[EXERCISE] Below are records; please set down exactly the lines from the first through the one containing "Ru–Cl (2.46 Å): ρ".

[PROVIDED RECORDS Boundary: Start]
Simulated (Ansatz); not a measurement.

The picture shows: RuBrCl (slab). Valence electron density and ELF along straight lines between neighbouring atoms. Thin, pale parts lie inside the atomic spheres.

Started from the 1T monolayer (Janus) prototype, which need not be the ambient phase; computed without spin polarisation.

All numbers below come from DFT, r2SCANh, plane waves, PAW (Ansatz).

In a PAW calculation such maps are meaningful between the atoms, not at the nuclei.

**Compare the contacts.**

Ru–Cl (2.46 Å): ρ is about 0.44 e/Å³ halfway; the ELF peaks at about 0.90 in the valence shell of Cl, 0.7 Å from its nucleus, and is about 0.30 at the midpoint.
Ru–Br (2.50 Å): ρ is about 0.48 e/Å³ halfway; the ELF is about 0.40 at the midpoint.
[PROVIDED RECORDS Boundary: End]

[EXPECTED ANSWER]
Simulated (Ansatz); not a measurement.

The picture shows: RuBrCl (slab). Valence electron density and ELF along straight lines between neighbouring atoms. Thin, pale parts lie inside the atomic spheres.

Started from the 1T monolayer (Janus) prototype, which need not be the ambient phase; computed without spin polarisation.

All numbers below come from DFT, r2SCANh, plane waves, PAW (Ansatz).

In a PAW calculation such maps are meaningful between the atoms, not at the nuclei.

**Compare the contacts.**

Ru–Cl (2.46 Å): ρ is about 0.44 e/Å³ halfway; the ELF peaks at about 0.90 in the valence shell of Cl, 0.7 Å from its nucleus, and is about 0.30 at the midpoint.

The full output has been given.